+ + + + + + +

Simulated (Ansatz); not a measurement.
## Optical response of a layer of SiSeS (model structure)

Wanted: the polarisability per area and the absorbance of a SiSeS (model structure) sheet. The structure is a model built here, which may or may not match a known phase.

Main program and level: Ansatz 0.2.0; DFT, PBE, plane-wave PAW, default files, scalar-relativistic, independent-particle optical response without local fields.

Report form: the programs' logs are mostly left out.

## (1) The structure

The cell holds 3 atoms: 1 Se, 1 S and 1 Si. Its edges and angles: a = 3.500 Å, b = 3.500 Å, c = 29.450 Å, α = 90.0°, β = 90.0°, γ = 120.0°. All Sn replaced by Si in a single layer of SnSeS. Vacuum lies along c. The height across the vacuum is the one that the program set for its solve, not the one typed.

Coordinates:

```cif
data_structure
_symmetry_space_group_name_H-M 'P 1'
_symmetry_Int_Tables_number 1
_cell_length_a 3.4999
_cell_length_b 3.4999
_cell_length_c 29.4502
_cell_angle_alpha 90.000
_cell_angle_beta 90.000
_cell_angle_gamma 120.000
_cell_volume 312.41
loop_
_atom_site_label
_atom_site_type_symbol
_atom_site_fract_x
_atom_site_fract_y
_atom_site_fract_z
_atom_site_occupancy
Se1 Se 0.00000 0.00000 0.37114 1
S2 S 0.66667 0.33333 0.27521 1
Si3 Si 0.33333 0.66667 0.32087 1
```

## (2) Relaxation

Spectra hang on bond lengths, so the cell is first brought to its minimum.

+ + + + + + +

WORK TASK: The answer must restate each entry word for word.

RESULT:
Simulated (Ansatz); not a measurement.
## Optical response of a layer of SiSeS (model structure)

Wanted: the polarisability per area and the absorbance of a SiSeS (model structure) sheet. The structure is a model built here, which may or may not match a known phase.

Main program and level: Ansatz 0.2.0; DFT, PBE, plane-wave PAW, default files, scalar-relativistic, independent-particle optical response without local fields.

Report form: the programs' logs are mostly left out.

## (1) The structure

The cell holds 3 atoms: 1 Se, 1 S and 1 Si. Its edges and angles: a = 3.500 Å, b = 3.500 Å, c = 29.450 Å, α = 90.0°, β = 90.0°, γ = 120.0°. All Sn replaced by Si in a single layer of SnSeS. Vacuum lies along c. The height across the vacuum is the one that the program set for its solve, not the one typed.

Coordinates:

```cif
data_structure
_symmetry_space_group_name_H-M 'P 1'
_symmetry_Int_Tables_number 1
_cell_length_a 3.4999
_cell_length_b 3.4999
_cell_length_c 29.4502
_cell_angle_alpha 90.000
_cell_angle_beta 90.000
_cell_angle_gamma 120.000
_cell_volume 312.41
loop_
_atom_site_label
_atom_site_type_symbol
_atom_site_fract_x
_atom_site_fract_y
_atom_site_fract_z
_atom_site_occupancy
Se1 Se 0.00000 0.00000 0.37114 1
S2 S 0.66667 0.33333 0.27521 1
Si3 Si 0.33333 0.66667 0.32087 1
```

## (2) Relaxation

Spectra hang on bond lengths, so the cell is first brought to its minimum.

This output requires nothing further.